####

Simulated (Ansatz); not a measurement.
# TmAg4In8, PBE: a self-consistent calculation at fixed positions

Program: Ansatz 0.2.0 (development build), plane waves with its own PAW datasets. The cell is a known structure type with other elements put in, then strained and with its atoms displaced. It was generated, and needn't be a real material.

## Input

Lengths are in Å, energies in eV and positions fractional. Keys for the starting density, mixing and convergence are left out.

####

_TASK ITEM_. All lines in the material are to be returned exactly.

_TASK ANSWER_.
Simulated (Ansatz); not a measurement.
# TmAg4In8, PBE: a self-consistent calculation at fixed positions

Program: Ansatz 0.2.0 (development build), plane waves with its own PAW datasets. The cell is a known structure type with other elements put in, then strained and with its atoms displaced. It was generated, and needn't be a real material.

## Input

Lengths are in Å, energies in eV and positions fractional. Keys for the starting density, mixing and convergence are left out.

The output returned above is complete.